Among the records below, find the line that has "(eV) | ε₁ | ε₂ |"; from there, give the lines again exactly, and stop after the line that has "3.10 | 5.73 |".

+ + + +

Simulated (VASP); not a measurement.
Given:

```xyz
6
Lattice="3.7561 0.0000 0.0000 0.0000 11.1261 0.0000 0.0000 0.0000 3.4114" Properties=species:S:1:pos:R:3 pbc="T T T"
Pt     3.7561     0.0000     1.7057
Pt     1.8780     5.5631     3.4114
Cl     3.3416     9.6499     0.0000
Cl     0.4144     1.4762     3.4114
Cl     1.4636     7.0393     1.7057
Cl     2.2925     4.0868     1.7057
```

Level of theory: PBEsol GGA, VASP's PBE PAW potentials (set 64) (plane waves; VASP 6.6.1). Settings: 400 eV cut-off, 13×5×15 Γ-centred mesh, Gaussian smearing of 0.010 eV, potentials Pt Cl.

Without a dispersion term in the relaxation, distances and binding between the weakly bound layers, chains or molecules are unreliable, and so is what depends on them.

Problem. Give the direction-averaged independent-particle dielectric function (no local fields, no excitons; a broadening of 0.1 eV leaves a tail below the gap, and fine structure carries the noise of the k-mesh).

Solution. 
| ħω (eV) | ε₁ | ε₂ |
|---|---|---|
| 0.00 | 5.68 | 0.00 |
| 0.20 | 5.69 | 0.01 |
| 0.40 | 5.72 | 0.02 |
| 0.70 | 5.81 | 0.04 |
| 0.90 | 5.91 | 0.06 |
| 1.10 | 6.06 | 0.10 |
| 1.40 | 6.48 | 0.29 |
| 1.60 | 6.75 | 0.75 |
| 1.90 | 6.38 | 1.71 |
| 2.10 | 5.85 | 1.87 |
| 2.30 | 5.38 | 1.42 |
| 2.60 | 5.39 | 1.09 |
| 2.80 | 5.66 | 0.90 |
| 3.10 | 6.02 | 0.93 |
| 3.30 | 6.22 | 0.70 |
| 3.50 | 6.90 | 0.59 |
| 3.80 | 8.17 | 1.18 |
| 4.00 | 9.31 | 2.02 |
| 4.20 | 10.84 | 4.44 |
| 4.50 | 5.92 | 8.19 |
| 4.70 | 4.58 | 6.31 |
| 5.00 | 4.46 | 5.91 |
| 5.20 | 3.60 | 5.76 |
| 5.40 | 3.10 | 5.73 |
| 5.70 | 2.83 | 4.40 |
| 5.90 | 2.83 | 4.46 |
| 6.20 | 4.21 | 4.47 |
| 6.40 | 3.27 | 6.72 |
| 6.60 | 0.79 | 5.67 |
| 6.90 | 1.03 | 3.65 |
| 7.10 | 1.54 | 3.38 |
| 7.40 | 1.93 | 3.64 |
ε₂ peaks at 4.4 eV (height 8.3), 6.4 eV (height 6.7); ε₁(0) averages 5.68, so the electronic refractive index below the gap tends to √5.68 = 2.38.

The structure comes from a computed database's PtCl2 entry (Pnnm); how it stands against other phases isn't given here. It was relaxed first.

+ + + +

Exercise solution:
| ħω (eV) | ε₁ | ε₂ |
|---|---|---|
| 0.00 | 5.68 | 0.00 |
| 0.20 | 5.69 | 0.01 |
| 0.40 | 5.72 | 0.02 |
| 0.70 | 5.81 | 0.04 |
| 0.90 | 5.91 | 0.06 |
| 1.10 | 6.06 | 0.10 |
| 1.40 | 6.48 | 0.29 |
| 1.60 | 6.75 | 0.75 |
| 1.90 | 6.38 | 1.71 |
| 2.10 | 5.85 | 1.87 |
| 2.30 | 5.38 | 1.42 |
| 2.60 | 5.39 | 1.09 |
| 2.80 | 5.66 | 0.90 |
| 3.10 | 6.02 | 0.93 |
| 3.30 | 6.22 | 0.70 |
| 3.50 | 6.90 | 0.59 |
| 3.80 | 8.17 | 1.18 |
| 4.00 | 9.31 | 2.02 |
| 4.20 | 10.84 | 4.44 |
| 4.50 | 5.92 | 8.19 |
| 4.70 | 4.58 | 6.31 |
| 5.00 | 4.46 | 5.91 |
| 5.20 | 3.60 | 5.76 |
| 5.40 | 3.10 | 5.73 |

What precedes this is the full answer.